### Action item
Every line of the listing below should be written out exactly.

Given data: Begin
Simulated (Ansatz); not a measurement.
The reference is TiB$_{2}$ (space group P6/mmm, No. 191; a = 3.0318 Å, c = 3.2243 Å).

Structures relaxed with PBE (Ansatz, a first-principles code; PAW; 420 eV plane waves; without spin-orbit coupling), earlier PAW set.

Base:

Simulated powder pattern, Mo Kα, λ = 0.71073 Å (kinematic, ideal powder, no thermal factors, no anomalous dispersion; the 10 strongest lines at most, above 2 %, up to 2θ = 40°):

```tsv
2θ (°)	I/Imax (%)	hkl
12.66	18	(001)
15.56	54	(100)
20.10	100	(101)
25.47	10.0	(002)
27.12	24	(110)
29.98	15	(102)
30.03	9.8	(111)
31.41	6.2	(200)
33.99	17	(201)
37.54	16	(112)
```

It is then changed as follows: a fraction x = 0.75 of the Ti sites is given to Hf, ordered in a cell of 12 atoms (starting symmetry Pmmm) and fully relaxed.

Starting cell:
Given data: End

### Expected answer
Simulated (Ansatz); not a measurement.
The reference is TiB$_{2}$ (space group P6/mmm, No. 191; a = 3.0318 Å, c = 3.2243 Å).

Structures relaxed with PBE (Ansatz, a first-principles code; PAW; 420 eV plane waves; without spin-orbit coupling), earlier PAW set.

Base:

Simulated powder pattern, Mo Kα, λ = 0.71073 Å (kinematic, ideal powder, no thermal factors, no anomalous dispersion; the 10 strongest lines at most, above 2 %, up to 2θ = 40°):

```tsv
2θ (°)	I/Imax (%)	hkl
12.66	18	(001)
15.56	54	(100)
20.10	100	(101)
25.47	10.0	(002)
27.12	24	(110)
29.98	15	(102)
30.03	9.8	(111)
31.41	6.2	(200)
33.99	17	(201)
37.54	16	(112)
```

It is then changed as follows: a fraction x = 0.75 of the Ti sites is given to Hf, ordered in a cell of 12 atoms (starting symmetry Pmmm) and fully relaxed.

Starting cell:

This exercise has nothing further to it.